* **Work task**
Write out, from the entries below, exactly the lines that run between the lines holding "The picture is" and "Describe what moved and what it gained.", inclusive, and stop there.

# # # # # # #
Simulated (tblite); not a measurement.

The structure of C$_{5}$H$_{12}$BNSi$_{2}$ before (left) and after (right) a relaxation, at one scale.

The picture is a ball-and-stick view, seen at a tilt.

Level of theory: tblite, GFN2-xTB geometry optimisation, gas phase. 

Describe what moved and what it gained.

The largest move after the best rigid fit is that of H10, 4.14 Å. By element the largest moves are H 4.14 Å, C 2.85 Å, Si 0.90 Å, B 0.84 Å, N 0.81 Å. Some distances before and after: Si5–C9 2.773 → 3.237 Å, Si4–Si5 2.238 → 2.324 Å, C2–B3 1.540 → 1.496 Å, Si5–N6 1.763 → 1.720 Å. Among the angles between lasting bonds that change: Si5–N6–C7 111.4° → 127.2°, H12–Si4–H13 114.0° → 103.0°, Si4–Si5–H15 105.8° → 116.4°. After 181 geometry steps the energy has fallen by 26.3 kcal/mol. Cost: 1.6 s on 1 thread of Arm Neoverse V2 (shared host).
# # # # # # #

* **Your solution**
The picture is a ball-and-stick view, seen at a tilt.

Level of theory: tblite, GFN2-xTB geometry optimisation, gas phase. 

Describe what moved and what it gained.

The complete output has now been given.